TASK ITEM.
Print the listing exactly, but only as far as the line containing "the hexagonal cell.". The first line and that line are both included.

PROVIDED DATA.
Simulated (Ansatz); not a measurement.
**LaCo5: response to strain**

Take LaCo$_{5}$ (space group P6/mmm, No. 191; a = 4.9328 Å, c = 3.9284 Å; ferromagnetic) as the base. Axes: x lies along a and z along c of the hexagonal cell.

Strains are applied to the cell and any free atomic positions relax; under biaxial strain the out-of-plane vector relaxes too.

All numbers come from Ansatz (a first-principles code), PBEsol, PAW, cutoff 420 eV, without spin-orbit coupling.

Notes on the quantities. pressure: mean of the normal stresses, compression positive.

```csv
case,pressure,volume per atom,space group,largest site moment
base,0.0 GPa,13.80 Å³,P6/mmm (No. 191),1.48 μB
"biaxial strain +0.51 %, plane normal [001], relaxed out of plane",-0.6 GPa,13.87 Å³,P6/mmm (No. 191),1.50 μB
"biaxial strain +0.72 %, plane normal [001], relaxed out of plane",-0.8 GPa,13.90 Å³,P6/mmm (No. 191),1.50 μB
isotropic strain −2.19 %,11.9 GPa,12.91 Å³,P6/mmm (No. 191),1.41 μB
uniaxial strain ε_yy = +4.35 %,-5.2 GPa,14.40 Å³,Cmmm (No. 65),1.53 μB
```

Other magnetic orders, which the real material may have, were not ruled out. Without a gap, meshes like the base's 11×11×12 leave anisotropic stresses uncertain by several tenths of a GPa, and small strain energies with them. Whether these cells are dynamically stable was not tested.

RESULT.
Simulated (Ansatz); not a measurement.
**LaCo5: response to strain**

Take LaCo$_{5}$ (space group P6/mmm, No. 191; a = 4.9328 Å, c = 3.9284 Å; ferromagnetic) as the base. Axes: x lies along a and z along c of the hexagonal cell.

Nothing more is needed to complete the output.